————————

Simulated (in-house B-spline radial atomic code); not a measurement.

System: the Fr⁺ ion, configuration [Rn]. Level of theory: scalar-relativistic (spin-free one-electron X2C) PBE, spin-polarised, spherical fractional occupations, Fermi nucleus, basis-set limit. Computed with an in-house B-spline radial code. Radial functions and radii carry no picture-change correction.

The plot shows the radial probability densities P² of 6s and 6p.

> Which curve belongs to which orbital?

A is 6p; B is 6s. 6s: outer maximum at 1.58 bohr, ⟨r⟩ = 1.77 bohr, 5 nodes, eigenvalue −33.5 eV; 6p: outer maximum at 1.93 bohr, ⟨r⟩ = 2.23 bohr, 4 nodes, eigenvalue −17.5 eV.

————————

▸ WORK TASK: Print exactly the lines above from the one with "System: the Fr⁺" to the one with "to which orbital?", including both.

▸ YOUR SOLUTION:
System: the Fr⁺ ion, configuration [Rn]. Level of theory: scalar-relativistic (spin-free one-electron X2C) PBE, spin-polarised, spherical fractional occupations, Fermi nucleus, basis-set limit. Computed with an in-house B-spline radial code. Radial functions and radii carry no picture-change correction.

The plot shows the radial probability densities P² of 6s and 6p.

> Which curve belongs to which orbital?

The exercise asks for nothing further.